WORK INSTRUCTION:
Repeat the listing below word for word, stopping after the line that contains "CCSD(T)/def2-TZVPP gives 9.31".

----- DATA FOR REVIEW

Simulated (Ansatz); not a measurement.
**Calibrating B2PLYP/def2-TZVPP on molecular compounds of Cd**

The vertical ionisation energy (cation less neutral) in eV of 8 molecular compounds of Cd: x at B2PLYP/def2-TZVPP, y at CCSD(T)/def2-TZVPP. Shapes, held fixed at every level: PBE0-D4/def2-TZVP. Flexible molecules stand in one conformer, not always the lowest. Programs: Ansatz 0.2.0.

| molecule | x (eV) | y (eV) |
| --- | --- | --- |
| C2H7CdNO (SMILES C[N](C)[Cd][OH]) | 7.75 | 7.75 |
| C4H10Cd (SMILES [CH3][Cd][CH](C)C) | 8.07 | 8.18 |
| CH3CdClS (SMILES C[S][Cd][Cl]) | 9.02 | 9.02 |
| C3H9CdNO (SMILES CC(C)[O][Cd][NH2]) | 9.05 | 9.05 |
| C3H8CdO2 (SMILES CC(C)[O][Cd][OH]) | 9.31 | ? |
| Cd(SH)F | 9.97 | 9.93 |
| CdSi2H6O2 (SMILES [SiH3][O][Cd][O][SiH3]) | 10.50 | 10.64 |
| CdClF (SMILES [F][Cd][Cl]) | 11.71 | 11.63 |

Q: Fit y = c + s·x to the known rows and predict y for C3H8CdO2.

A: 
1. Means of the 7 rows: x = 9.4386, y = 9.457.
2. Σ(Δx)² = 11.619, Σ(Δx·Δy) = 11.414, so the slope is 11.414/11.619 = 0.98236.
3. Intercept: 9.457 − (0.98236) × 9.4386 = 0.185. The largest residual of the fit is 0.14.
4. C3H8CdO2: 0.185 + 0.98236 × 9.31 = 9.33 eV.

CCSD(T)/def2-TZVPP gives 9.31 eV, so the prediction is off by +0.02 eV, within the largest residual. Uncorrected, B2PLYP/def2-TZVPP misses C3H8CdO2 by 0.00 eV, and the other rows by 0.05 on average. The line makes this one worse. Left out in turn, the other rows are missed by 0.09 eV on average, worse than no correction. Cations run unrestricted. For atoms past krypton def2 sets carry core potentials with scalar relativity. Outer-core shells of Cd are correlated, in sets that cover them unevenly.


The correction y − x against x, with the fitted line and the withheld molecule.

----------

EXERCISE RESPONSE:
Simulated (Ansatz); not a measurement.
**Calibrating B2PLYP/def2-TZVPP on molecular compounds of Cd**

The vertical ionisation energy (cation less neutral) in eV of 8 molecular compounds of Cd: x at B2PLYP/def2-TZVPP, y at CCSD(T)/def2-TZVPP. Shapes, held fixed at every level: PBE0-D4/def2-TZVP. Flexible molecules stand in one conformer, not always the lowest. Programs: Ansatz 0.2.0.

| molecule | x (eV) | y (eV) |
| --- | --- | --- |
| C2H7CdNO (SMILES C[N](C)[Cd][OH]) | 7.75 | 7.75 |
| C4H10Cd (SMILES [CH3][Cd][CH](C)C) | 8.07 | 8.18 |
| CH3CdClS (SMILES C[S][Cd][Cl]) | 9.02 | 9.02 |
| C3H9CdNO (SMILES CC(C)[O][Cd][NH2]) | 9.05 | 9.05 |
| C3H8CdO2 (SMILES CC(C)[O][Cd][OH]) | 9.31 | ? |
| Cd(SH)F | 9.97 | 9.93 |
| CdSi2H6O2 (SMILES [SiH3][O][Cd][O][SiH3]) | 10.50 | 10.64 |
| CdClF (SMILES [F][Cd][Cl]) | 11.71 | 11.63 |

Q: Fit y = c + s·x to the known rows and predict y for C3H8CdO2.

A: 
1. Means of the 7 rows: x = 9.4386, y = 9.457.
2. Σ(Δx)² = 11.619, Σ(Δx·Δy) = 11.414, so the slope is 11.414/11.619 = 0.98236.
3. Intercept: 9.457 − (0.98236) × 9.4386 = 0.185. The largest residual of the fit is 0.14.
4. C3H8CdO2: 0.185 + 0.98236 × 9.31 = 9.33 eV.

CCSD(T)/def2-TZVPP gives 9.31 eV, so the prediction is off by +0.02 eV, within the largest residual. Uncorrected, B2PLYP/def2-TZVPP misses C3H8CdO2 by 0.00 eV, and the other rows by 0.05 on average. The line makes this one worse. Left out in turn, the other rows are missed by 0.09 eV on average, worse than no correction. Cations run unrestricted. For atoms past krypton def2 sets carry core potentials with scalar relativity. Outer-core shells of Cd are correlated, in sets that cover them unevenly.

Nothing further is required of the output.